+--

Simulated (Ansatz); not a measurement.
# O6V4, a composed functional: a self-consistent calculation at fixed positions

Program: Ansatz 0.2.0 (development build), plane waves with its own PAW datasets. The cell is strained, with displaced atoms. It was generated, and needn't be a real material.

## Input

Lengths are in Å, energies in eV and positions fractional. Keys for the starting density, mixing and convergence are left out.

+--

BRIEF: Retype the records, line for line.

WRITTEN SOLUTION:
Simulated (Ansatz); not a measurement.
# O6V4, a composed functional: a self-consistent calculation at fixed positions

Program: Ansatz 0.2.0 (development build), plane waves with its own PAW datasets. The cell is strained, with displaced atoms. It was generated, and needn't be a real material.

## Input

Lengths are in Å, energies in eV and positions fractional. Keys for the starting density, mixing and convergence are left out.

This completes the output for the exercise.